= = = = =

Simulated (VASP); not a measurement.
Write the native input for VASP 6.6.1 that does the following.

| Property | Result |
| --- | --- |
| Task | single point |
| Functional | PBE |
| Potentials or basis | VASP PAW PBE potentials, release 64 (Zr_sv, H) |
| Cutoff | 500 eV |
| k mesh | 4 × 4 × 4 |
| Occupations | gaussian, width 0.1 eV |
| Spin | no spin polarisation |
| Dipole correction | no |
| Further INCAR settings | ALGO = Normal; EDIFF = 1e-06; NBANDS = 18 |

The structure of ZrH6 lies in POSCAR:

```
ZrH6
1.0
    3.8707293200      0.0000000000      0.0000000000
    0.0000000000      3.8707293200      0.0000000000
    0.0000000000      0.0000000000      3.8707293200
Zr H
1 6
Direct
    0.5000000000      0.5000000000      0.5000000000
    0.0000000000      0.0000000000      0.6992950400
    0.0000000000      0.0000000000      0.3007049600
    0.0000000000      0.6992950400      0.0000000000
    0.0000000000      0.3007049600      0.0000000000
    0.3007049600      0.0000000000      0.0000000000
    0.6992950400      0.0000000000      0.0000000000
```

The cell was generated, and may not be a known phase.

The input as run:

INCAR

= = = = =

▸ **BRIEF**
Each line from the first line of the listing through the line with "correction | no |" must be output exactly, both ends included, and no other line may appear.

▸ **TASK ANSWER**
Simulated (VASP); not a measurement.
Write the native input for VASP 6.6.1 that does the following.

| Property | Result |
| --- | --- |
| Task | single point |
| Functional | PBE |
| Potentials or basis | VASP PAW PBE potentials, release 64 (Zr_sv, H) |
| Cutoff | 500 eV |
| k mesh | 4 × 4 × 4 |
| Occupations | gaussian, width 0.1 eV |
| Spin | no spin polarisation |
| Dipole correction | no |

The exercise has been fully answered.